_Work task_
Your task is to print every entry below exactly as given.

_Given records_
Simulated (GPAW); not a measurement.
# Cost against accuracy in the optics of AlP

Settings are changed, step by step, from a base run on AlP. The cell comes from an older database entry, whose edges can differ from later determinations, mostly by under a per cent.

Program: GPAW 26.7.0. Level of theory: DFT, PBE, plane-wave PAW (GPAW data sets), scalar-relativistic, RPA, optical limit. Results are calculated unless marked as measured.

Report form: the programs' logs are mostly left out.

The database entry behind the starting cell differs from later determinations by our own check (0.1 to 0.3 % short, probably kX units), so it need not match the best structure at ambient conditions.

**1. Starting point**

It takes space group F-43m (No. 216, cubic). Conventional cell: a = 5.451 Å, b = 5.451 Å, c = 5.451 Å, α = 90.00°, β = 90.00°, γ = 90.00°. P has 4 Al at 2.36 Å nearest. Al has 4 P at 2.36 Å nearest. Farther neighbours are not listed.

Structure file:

_Worked solution_
Simulated (GPAW); not a measurement.
# Cost against accuracy in the optics of AlP

Settings are changed, step by step, from a base run on AlP. The cell comes from an older database entry, whose edges can differ from later determinations, mostly by under a per cent.

Program: GPAW 26.7.0. Level of theory: DFT, PBE, plane-wave PAW (GPAW data sets), scalar-relativistic, RPA, optical limit. Results are calculated unless marked as measured.

Report form: the programs' logs are mostly left out.

The database entry behind the starting cell differs from later determinations by our own check (0.1 to 0.3 % short, probably kX units), so it need not match the best structure at ambient conditions.

**1. Starting point**

It takes space group F-43m (No. 216, cubic). Conventional cell: a = 5.451 Å, b = 5.451 Å, c = 5.451 Å, α = 90.00°, β = 90.00°, γ = 90.00°. P has 4 Al at 2.36 Å nearest. Al has 4 P at 2.36 Å nearest. Farther neighbours are not listed.

Structure file:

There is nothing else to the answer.